**Requirement**
Set down every line of the data, unchanged and complete.

**Dataset**
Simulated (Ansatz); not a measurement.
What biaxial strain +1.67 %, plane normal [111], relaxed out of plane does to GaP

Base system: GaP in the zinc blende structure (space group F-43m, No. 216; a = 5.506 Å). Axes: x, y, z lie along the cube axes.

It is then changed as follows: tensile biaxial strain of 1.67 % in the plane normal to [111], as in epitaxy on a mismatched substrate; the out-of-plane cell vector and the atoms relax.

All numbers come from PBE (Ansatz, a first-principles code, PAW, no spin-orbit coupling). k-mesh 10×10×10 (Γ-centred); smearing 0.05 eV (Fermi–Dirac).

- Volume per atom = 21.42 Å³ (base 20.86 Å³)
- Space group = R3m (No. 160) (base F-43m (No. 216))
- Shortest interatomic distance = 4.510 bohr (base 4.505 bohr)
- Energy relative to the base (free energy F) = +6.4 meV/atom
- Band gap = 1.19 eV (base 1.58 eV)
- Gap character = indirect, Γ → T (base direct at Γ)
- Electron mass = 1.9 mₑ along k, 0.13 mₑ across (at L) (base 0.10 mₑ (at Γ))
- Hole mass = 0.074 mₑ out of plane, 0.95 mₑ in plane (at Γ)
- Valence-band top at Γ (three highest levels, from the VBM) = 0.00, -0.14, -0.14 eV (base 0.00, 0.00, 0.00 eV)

**Answer box**
Simulated (Ansatz); not a measurement.
What biaxial strain +1.67 %, plane normal [111], relaxed out of plane does to GaP

Base system: GaP in the zinc blende structure (space group F-43m, No. 216; a = 5.506 Å). Axes: x, y, z lie along the cube axes.

It is then changed as follows: tensile biaxial strain of 1.67 % in the plane normal to [111], as in epitaxy on a mismatched substrate; the out-of-plane cell vector and the atoms relax.

All numbers come from PBE (Ansatz, a first-principles code, PAW, no spin-orbit coupling). k-mesh 10×10×10 (Γ-centred); smearing 0.05 eV (Fermi–Dirac).

- Volume per atom = 21.42 Å³ (base 20.86 Å³)
- Space group = R3m (No. 160) (base F-43m (No. 216))
- Shortest interatomic distance = 4.510 bohr (base 4.505 bohr)
- Energy relative to the base (free energy F) = +6.4 meV/atom
- Band gap = 1.19 eV (base 1.58 eV)
- Gap character = indirect, Γ → T (base direct at Γ)
- Electron mass = 1.9 mₑ along k, 0.13 mₑ across (at L) (base 0.10 mₑ (at Γ))
- Hole mass = 0.074 mₑ out of plane, 0.95 mₑ in plane (at Γ)
- Valence-band top at Γ (three highest levels, from the VBM) = 0.00, -0.14, -0.14 eV (base 0.00, 0.00, 0.00 eV)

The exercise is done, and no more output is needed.